→ **Information given**:

= = =

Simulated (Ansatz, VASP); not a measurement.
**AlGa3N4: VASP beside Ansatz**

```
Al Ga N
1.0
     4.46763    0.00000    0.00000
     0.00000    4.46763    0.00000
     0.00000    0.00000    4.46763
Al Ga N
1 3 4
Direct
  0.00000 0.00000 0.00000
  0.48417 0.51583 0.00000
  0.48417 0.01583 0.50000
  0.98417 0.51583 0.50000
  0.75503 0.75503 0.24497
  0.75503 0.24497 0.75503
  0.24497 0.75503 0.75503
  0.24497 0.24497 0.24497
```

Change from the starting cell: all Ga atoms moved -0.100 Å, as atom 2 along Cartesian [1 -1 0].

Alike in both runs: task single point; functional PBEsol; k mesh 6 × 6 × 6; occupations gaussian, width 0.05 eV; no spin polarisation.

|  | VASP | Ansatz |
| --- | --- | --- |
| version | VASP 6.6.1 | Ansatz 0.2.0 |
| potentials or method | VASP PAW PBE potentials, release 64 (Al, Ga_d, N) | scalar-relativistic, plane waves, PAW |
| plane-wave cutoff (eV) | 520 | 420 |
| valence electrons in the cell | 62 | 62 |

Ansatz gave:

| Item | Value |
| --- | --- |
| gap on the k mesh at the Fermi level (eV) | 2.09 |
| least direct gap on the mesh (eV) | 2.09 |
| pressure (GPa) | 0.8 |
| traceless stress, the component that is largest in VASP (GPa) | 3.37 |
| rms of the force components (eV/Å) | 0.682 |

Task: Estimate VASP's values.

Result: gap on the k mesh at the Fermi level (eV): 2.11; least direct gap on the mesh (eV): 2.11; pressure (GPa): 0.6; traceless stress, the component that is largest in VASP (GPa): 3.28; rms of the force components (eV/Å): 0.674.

= = =

→ **Work order**:
Output the records above exactly as written.

→ **Written solution**:
Simulated (Ansatz, VASP); not a measurement.
**AlGa3N4: VASP beside Ansatz**

```
Al Ga N
1.0
     4.46763    0.00000    0.00000
     0.00000    4.46763    0.00000
     0.00000    0.00000    4.46763
Al Ga N
1 3 4
Direct
  0.00000 0.00000 0.00000
  0.48417 0.51583 0.00000
  0.48417 0.01583 0.50000
  0.98417 0.51583 0.50000
  0.75503 0.75503 0.24497
  0.75503 0.24497 0.75503
  0.24497 0.75503 0.75503
  0.24497 0.24497 0.24497
```

Change from the starting cell: all Ga atoms moved -0.100 Å, as atom 2 along Cartesian [1 -1 0].

Alike in both runs: task single point; functional PBEsol; k mesh 6 × 6 × 6; occupations gaussian, width 0.05 eV; no spin polarisation.

|  | VASP | Ansatz |
| --- | --- | --- |
| version | VASP 6.6.1 | Ansatz 0.2.0 |
| potentials or method | VASP PAW PBE potentials, release 64 (Al, Ga_d, N) | scalar-relativistic, plane waves, PAW |
| plane-wave cutoff (eV) | 520 | 420 |
| valence electrons in the cell | 62 | 62 |

Ansatz gave:

| Item | Value |
| --- | --- |
| gap on the k mesh at the Fermi level (eV) | 2.09 |
| least direct gap on the mesh (eV) | 2.09 |
| pressure (GPa) | 0.8 |
| traceless stress, the component that is largest in VASP (GPa) | 3.37 |
| rms of the force components (eV/Å) | 0.682 |

Task: Estimate VASP's values.

Result: gap on the k mesh at the Fermi level (eV): 2.11; least direct gap on the mesh (eV): 2.11; pressure (GPa): 0.6; traceless stress, the component that is largest in VASP (GPa): 3.28; rms of the force components (eV/Å): 0.674.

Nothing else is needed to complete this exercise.